WORK TASK: Transcribe, verbatim, every line from the start of the entries through the line that contains "most (μB): 4.41."; include both boundary lines and omit all others.

● ● ● ● ●

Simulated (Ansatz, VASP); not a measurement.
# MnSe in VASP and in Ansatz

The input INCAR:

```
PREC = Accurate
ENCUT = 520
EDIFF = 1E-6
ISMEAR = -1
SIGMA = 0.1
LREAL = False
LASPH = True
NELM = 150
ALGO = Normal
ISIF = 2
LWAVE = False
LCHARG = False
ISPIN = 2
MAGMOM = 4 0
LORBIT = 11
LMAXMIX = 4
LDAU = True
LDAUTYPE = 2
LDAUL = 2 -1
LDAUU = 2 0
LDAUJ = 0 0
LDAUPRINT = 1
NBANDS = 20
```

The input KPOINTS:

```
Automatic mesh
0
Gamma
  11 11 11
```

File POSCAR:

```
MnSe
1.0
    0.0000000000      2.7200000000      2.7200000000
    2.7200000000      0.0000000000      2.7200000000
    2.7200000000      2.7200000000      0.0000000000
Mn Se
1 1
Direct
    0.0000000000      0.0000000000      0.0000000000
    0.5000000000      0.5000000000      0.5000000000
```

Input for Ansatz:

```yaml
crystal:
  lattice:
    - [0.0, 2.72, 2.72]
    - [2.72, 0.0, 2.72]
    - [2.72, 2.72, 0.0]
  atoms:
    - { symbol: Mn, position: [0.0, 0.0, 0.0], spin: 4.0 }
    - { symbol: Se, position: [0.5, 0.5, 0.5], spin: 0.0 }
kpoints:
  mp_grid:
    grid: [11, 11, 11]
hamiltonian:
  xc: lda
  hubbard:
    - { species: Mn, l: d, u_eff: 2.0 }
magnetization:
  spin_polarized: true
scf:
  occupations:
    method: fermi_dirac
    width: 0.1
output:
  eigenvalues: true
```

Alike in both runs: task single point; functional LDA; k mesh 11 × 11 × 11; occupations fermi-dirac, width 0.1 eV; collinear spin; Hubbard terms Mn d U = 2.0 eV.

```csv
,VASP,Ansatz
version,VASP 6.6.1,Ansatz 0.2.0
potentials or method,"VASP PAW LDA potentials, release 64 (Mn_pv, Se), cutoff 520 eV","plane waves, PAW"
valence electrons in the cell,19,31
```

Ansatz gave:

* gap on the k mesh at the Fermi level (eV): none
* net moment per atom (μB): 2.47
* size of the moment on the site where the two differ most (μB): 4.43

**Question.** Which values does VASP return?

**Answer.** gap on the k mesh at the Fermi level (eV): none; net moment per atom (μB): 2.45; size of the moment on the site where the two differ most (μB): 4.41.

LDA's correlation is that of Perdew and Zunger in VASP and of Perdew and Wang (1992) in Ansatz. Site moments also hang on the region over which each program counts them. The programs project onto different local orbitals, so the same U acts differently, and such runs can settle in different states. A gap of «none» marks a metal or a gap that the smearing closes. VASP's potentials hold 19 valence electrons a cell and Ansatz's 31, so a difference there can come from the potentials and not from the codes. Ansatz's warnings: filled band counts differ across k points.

● ● ● ● ●

WRITTEN ANSWER:
Simulated (Ansatz, VASP); not a measurement.
# MnSe in VASP and in Ansatz

The input INCAR:

```
PREC = Accurate
ENCUT = 520
EDIFF = 1E-6
ISMEAR = -1
SIGMA = 0.1
LREAL = False
LASPH = True
NELM = 150
ALGO = Normal
ISIF = 2
LWAVE = False
LCHARG = False
ISPIN = 2
MAGMOM = 4 0
LORBIT = 11
LMAXMIX = 4
LDAU = True
LDAUTYPE = 2
LDAUL = 2 -1
LDAUU = 2 0
LDAUJ = 0 0
LDAUPRINT = 1
NBANDS = 20
```

The input KPOINTS:

```
Automatic mesh
0
Gamma
  11 11 11
```

File POSCAR:

```
MnSe
1.0
    0.0000000000      2.7200000000      2.7200000000
    2.7200000000      0.0000000000      2.7200000000
    2.7200000000      2.7200000000      0.0000000000
Mn Se
1 1
Direct
    0.0000000000      0.0000000000      0.0000000000
    0.5000000000      0.5000000000      0.5000000000
```

Input for Ansatz:

```yaml
crystal:
  lattice:
    - [0.0, 2.72, 2.72]
    - [2.72, 0.0, 2.72]
    - [2.72, 2.72, 0.0]
  atoms:
    - { symbol: Mn, position: [0.0, 0.0, 0.0], spin: 4.0 }
    - { symbol: Se, position: [0.5, 0.5, 0.5], spin: 0.0 }
kpoints:
  mp_grid:
    grid: [11, 11, 11]
hamiltonian:
  xc: lda
  hubbard:
    - { species: Mn, l: d, u_eff: 2.0 }
magnetization:
  spin_polarized: true
scf:
  occupations:
    method: fermi_dirac
    width: 0.1
output:
  eigenvalues: true
```

Alike in both runs: task single point; functional LDA; k mesh 11 × 11 × 11; occupations fermi-dirac, width 0.1 eV; collinear spin; Hubbard terms Mn d U = 2.0 eV.

```csv
,VASP,Ansatz
version,VASP 6.6.1,Ansatz 0.2.0
potentials or method,"VASP PAW LDA potentials, release 64 (Mn_pv, Se), cutoff 520 eV","plane waves, PAW"
valence electrons in the cell,19,31
```

Ansatz gave:

* gap on the k mesh at the Fermi level (eV): none
* net moment per atom (μB): 2.47
* size of the moment on the site where the two differ most (μB): 4.43

**Question.** Which values does VASP return?

**Answer.** gap on the k mesh at the Fermi level (eV): none; net moment per atom (μB): 2.45; size of the moment on the site where the two differ most (μB): 4.41.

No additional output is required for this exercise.